'''
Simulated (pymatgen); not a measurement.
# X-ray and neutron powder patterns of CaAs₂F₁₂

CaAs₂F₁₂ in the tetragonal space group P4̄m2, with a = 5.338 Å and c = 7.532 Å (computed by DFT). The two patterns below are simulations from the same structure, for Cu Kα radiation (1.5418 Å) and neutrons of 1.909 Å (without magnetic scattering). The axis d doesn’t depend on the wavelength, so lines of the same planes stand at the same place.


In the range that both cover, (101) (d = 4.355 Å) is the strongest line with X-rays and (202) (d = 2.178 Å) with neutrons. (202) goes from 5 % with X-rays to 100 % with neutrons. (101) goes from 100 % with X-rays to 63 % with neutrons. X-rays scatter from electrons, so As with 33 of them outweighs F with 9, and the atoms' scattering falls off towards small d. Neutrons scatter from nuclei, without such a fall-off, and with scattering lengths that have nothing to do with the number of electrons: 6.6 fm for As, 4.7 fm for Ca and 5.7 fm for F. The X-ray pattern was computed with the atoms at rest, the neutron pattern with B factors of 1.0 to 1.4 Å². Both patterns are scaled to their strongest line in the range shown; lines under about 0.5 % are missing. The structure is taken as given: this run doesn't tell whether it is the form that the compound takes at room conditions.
'''

Work request »
Write out the listing exactly from its first line to the line containing "CaAs₂F₁₂ in the". Both of those lines belong in the answer.

Task result »
Simulated (pymatgen); not a measurement.
# X-ray and neutron powder patterns of CaAs₂F₁₂

CaAs₂F₁₂ in the tetragonal space group P4̄m2, with a = 5.338 Å and c = 7.532 Å (computed by DFT). The two patterns below are simulations from the same structure, for Cu Kα radiation (1.5418 Å) and neutrons of 1.909 Å (without magnetic scattering). The axis d doesn’t depend on the wavelength, so lines of the same planes stand at the same place.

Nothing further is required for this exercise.